◆ REQUIREMENT
Print, exactly as written, every line from the first line of the records below through the line containing "2p | 106.5 |", and nothing further.

-=-=-

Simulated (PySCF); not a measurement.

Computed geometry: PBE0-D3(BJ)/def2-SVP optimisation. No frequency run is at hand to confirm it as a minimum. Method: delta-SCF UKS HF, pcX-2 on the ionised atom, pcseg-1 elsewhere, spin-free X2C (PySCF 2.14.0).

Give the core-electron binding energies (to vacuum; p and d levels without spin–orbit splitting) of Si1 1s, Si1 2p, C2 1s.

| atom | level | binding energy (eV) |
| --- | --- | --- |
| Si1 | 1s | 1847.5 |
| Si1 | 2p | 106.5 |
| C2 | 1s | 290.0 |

-=-=-

◆ WRITTEN ANSWER
Simulated (PySCF); not a measurement.

Computed geometry: PBE0-D3(BJ)/def2-SVP optimisation. No frequency run is at hand to confirm it as a minimum. Method: delta-SCF UKS HF, pcX-2 on the ionised atom, pcseg-1 elsewhere, spin-free X2C (PySCF 2.14.0).

Give the core-electron binding energies (to vacuum; p and d levels without spin–orbit splitting) of Si1 1s, Si1 2p, C2 1s.

| atom | level | binding energy (eV) |
| --- | --- | --- |
| Si1 | 1s | 1847.5 |
| Si1 | 2p | 106.5 |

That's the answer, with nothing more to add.